● ● ●

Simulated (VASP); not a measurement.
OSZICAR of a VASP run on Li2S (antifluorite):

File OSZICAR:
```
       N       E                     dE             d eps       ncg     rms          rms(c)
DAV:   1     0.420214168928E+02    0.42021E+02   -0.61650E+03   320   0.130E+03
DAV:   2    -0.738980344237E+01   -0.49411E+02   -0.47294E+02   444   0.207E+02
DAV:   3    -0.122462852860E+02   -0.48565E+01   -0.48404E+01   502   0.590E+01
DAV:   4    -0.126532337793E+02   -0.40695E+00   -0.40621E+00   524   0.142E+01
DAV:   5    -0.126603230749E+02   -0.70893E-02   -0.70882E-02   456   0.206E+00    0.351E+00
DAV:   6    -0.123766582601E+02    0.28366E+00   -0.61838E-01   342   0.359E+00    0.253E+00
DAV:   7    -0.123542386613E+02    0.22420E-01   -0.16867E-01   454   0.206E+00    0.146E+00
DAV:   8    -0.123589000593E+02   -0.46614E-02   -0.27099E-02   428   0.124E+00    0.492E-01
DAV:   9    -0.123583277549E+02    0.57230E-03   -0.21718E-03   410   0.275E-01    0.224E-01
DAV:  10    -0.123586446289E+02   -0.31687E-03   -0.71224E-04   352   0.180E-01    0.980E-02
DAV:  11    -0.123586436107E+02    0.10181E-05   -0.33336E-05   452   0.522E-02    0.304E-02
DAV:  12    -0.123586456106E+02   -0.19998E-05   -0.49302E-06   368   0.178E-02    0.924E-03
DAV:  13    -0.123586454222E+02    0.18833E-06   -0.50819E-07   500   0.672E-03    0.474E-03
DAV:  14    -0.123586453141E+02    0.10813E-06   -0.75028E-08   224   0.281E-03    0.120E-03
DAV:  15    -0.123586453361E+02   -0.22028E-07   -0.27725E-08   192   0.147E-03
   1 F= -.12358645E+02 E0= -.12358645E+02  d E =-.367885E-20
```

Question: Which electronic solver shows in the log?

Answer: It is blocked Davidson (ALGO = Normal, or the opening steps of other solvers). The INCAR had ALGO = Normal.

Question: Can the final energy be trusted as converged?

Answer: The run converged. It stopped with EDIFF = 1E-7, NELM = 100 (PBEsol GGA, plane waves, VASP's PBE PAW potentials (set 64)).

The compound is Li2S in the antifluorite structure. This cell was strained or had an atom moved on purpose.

● ● ●

*Exercise*. What are the exact lines from the beginning of the material through the line containing "Answer: The run"? Write out those lines alone.

*Response area*.
Simulated (VASP); not a measurement.
OSZICAR of a VASP run on Li2S (antifluorite):

File OSZICAR:
```
       N       E                     dE             d eps       ncg     rms          rms(c)
DAV:   1     0.420214168928E+02    0.42021E+02   -0.61650E+03   320   0.130E+03
DAV:   2    -0.738980344237E+01   -0.49411E+02   -0.47294E+02   444   0.207E+02
DAV:   3    -0.122462852860E+02   -0.48565E+01   -0.48404E+01   502   0.590E+01
DAV:   4    -0.126532337793E+02   -0.40695E+00   -0.40621E+00   524   0.142E+01
DAV:   5    -0.126603230749E+02   -0.70893E-02   -0.70882E-02   456   0.206E+00    0.351E+00
DAV:   6    -0.123766582601E+02    0.28366E+00   -0.61838E-01   342   0.359E+00    0.253E+00
DAV:   7    -0.123542386613E+02    0.22420E-01   -0.16867E-01   454   0.206E+00    0.146E+00
DAV:   8    -0.123589000593E+02   -0.46614E-02   -0.27099E-02   428   0.124E+00    0.492E-01
DAV:   9    -0.123583277549E+02    0.57230E-03   -0.21718E-03   410   0.275E-01    0.224E-01
DAV:  10    -0.123586446289E+02   -0.31687E-03   -0.71224E-04   352   0.180E-01    0.980E-02
DAV:  11    -0.123586436107E+02    0.10181E-05   -0.33336E-05   452   0.522E-02    0.304E-02
DAV:  12    -0.123586456106E+02   -0.19998E-05   -0.49302E-06   368   0.178E-02    0.924E-03
DAV:  13    -0.123586454222E+02    0.18833E-06   -0.50819E-07   500   0.672E-03    0.474E-03
DAV:  14    -0.123586453141E+02    0.10813E-06   -0.75028E-08   224   0.281E-03    0.120E-03
DAV:  15    -0.123586453361E+02   -0.22028E-07   -0.27725E-08   192   0.147E-03
   1 F= -.12358645E+02 E0= -.12358645E+02  d E =-.367885E-20
```

Question: Which electronic solver shows in the log?

Answer: It is blocked Davidson (ALGO = Normal, or the opening steps of other solvers). The INCAR had ALGO = Normal.

Question: Can the final energy be trusted as converged?

Answer: The run converged. It stopped with EDIFF = 1E-7, NELM = 100 (PBEsol GGA, plane waves, VASP's PBE PAW potentials (set 64)).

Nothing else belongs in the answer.